REQUIRED ACTION
Working from the entries below, give again each line from the first through the one containing "# Yb2Ir4, r2SCAN: a", exactly and with nothing else.

[Opening SUPPLIED RECORDS section]

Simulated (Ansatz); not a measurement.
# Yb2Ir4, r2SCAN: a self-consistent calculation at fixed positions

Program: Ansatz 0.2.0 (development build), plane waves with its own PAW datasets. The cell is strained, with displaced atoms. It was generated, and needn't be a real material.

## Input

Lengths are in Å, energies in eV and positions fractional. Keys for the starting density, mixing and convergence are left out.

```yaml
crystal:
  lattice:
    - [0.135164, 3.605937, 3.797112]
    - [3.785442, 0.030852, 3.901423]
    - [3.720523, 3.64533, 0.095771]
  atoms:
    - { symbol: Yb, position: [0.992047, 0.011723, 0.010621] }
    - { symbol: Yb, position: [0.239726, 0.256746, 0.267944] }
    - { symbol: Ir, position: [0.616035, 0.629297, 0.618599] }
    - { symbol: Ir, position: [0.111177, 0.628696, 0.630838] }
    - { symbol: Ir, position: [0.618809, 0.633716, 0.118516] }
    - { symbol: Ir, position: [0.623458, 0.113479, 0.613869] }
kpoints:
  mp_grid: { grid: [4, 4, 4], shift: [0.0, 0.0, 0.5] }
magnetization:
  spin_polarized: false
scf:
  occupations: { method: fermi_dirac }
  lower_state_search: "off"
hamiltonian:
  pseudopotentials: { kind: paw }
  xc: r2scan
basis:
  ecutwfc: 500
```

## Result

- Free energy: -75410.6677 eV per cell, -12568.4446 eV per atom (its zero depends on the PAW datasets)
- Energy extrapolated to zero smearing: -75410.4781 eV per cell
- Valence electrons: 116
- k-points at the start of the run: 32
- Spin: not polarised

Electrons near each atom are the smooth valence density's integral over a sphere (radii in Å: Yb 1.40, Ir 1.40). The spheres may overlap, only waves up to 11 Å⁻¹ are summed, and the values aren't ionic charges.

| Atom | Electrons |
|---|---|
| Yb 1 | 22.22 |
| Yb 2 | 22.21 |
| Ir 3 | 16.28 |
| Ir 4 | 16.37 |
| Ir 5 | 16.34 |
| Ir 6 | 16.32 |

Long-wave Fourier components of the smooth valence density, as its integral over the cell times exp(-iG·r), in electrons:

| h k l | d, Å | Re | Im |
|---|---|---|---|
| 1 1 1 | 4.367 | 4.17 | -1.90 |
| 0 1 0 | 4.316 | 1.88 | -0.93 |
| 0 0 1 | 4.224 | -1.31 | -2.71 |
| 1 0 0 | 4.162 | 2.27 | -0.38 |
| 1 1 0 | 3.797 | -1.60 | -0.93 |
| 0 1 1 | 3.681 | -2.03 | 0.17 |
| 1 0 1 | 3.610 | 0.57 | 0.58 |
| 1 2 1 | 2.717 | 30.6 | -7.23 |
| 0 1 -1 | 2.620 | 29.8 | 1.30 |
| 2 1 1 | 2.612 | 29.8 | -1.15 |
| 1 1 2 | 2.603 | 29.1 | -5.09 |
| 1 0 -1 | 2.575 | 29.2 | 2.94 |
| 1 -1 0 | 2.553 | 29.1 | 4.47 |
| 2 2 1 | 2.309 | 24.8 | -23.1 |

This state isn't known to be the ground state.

[Closing SUPPLIED RECORDS section]

EXERCISE ANSWER
Simulated (Ansatz); not a measurement.
# Yb2Ir4, r2SCAN: a self-consistent calculation at fixed positions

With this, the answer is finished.